● ● ●
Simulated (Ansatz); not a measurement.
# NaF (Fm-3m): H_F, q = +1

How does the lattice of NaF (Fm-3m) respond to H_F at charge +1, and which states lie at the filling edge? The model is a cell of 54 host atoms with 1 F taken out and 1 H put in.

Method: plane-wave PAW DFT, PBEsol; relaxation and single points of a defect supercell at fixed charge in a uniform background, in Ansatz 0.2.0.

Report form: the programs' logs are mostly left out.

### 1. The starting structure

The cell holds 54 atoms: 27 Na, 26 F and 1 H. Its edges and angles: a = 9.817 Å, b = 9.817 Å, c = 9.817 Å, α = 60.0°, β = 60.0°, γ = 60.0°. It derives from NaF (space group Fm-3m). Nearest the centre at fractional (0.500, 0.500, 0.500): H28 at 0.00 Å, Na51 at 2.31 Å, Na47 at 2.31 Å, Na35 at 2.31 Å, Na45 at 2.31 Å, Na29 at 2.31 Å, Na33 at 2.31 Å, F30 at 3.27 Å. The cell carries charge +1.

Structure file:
● ● ●

Requirement: Of all the entries above, repeat only the lines from the line that has "# NaF (Fm-3m): H_F, q = +1" to the line that has "### 1. The starting structure", both lines included, exactly.

Response area:
# NaF (Fm-3m): H_F, q = +1

How does the lattice of NaF (Fm-3m) respond to H_F at charge +1, and which states lie at the filling edge? The model is a cell of 54 host atoms with 1 F taken out and 1 H put in.

Method: plane-wave PAW DFT, PBEsol; relaxation and single points of a defect supercell at fixed charge in a uniform background, in Ansatz 0.2.0.

Report form: the programs' logs are mostly left out.

### 1. The starting structure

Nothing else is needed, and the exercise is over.